===== Raw data

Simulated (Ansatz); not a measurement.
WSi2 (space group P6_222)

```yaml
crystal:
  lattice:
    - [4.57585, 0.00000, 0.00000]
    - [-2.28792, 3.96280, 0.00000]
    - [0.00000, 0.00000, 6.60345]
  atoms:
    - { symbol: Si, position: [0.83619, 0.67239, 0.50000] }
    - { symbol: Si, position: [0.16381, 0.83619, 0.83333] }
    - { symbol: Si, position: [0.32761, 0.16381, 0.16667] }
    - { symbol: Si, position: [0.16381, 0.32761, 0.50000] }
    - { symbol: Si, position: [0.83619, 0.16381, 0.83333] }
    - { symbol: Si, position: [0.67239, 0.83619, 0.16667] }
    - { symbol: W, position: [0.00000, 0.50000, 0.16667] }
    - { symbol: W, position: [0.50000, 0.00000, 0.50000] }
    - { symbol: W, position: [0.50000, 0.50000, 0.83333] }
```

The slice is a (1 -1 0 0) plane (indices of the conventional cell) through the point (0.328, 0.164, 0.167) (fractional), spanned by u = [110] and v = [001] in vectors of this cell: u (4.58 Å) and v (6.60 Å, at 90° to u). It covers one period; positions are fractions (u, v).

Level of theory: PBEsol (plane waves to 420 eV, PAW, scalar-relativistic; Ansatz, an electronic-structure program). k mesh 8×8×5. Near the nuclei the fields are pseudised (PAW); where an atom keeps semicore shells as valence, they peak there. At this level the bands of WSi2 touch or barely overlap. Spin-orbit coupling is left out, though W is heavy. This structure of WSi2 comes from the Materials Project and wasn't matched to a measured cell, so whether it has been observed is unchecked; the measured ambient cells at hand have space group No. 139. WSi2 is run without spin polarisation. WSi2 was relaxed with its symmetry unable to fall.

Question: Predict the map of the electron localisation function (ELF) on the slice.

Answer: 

==========

## Activity
Retype exactly the lines above, from the one with "WSi2 (space group P6_222)" through the one with "The slice is", inclusive.

## Written reply
WSi2 (space group P6_222)

```yaml
crystal:
  lattice:
    - [4.57585, 0.00000, 0.00000]
    - [-2.28792, 3.96280, 0.00000]
    - [0.00000, 0.00000, 6.60345]
  atoms:
    - { symbol: Si, position: [0.83619, 0.67239, 0.50000] }
    - { symbol: Si, position: [0.16381, 0.83619, 0.83333] }
    - { symbol: Si, position: [0.32761, 0.16381, 0.16667] }
    - { symbol: Si, position: [0.16381, 0.32761, 0.50000] }
    - { symbol: Si, position: [0.83619, 0.16381, 0.83333] }
    - { symbol: Si, position: [0.67239, 0.83619, 0.16667] }
    - { symbol: W, position: [0.00000, 0.50000, 0.16667] }
    - { symbol: W, position: [0.50000, 0.00000, 0.50000] }
    - { symbol: W, position: [0.50000, 0.50000, 0.83333] }
```

The slice is a (1 -1 0 0) plane (indices of the conventional cell) through the point (0.328, 0.164, 0.167) (fractional), spanned by u = [110] and v = [001] in vectors of this cell: u (4.58 Å) and v (6.60 Å, at 90° to u). It covers one period; positions are fractions (u, v).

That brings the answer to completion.